§ WORK TASK: What appears from the first line of the records below through the line containing "### 1 The cell of the first run" must be reproduced verbatim.

§ RAW DATA:
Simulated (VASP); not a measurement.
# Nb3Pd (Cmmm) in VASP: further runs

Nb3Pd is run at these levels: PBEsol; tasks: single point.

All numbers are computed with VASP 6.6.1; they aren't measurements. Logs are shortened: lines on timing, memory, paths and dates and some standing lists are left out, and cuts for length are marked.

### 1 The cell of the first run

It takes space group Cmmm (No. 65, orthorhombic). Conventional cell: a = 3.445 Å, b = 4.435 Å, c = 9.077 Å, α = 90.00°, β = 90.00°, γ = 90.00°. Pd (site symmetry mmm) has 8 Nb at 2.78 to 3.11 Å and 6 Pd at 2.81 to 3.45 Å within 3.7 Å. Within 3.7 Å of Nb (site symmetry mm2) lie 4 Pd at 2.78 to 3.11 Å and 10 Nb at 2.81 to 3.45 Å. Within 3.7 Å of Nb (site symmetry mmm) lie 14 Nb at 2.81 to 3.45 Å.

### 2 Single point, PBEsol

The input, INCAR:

§ ANSWER SPACE:
Simulated (VASP); not a measurement.
# Nb3Pd (Cmmm) in VASP: further runs

Nb3Pd is run at these levels: PBEsol; tasks: single point.

All numbers are computed with VASP 6.6.1; they aren't measurements. Logs are shortened: lines on timing, memory, paths and dates and some standing lists are left out, and cuts for length are marked.

### 1 The cell of the first run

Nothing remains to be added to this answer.